===
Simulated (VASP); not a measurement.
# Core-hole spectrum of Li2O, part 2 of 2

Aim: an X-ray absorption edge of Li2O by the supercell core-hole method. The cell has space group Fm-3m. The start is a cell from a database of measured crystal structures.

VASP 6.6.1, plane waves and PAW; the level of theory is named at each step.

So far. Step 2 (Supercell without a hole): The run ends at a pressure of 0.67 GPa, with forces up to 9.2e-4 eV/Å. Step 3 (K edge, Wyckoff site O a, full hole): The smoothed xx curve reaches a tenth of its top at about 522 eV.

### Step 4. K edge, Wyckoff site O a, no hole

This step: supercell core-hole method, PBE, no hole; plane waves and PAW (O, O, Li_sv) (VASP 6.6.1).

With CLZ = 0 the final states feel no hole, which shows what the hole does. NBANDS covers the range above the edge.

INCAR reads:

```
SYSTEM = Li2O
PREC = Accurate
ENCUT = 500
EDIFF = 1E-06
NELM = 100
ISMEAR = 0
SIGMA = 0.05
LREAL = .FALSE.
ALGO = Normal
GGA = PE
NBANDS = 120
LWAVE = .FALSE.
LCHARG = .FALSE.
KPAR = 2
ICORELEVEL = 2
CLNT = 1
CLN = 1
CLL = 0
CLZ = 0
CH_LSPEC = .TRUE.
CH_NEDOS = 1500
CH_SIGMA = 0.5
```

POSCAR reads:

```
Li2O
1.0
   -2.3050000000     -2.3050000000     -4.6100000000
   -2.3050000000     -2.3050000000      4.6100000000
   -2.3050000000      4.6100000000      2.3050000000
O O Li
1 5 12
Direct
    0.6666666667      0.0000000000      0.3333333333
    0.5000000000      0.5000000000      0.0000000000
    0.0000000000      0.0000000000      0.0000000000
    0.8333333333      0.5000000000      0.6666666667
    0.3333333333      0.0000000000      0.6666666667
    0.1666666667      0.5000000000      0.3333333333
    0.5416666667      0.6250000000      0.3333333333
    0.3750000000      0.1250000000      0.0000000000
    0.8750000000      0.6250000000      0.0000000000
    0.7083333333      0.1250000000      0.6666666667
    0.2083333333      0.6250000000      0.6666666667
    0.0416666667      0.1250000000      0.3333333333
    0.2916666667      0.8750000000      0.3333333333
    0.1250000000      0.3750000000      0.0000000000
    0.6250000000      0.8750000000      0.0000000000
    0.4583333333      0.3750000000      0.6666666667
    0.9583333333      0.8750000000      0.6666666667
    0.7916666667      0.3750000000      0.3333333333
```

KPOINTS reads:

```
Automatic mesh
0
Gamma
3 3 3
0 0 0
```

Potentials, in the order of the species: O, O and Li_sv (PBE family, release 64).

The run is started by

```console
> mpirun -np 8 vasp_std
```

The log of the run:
===

WORK TASK ▸ Reproduce verbatim the lines above, from the line with "VASP 6.6.1, plane" through the line with "So far. Step".

WRITTEN ANSWER ▸
VASP 6.6.1, plane waves and PAW; the level of theory is named at each step.

So far. Step 2 (Supercell without a hole): The run ends at a pressure of 0.67 GPa, with forces up to 9.2e-4 eV/Å. Step 3 (K edge, Wyckoff site O a, full hole): The smoothed xx curve reaches a tenth of its top at about 522 eV.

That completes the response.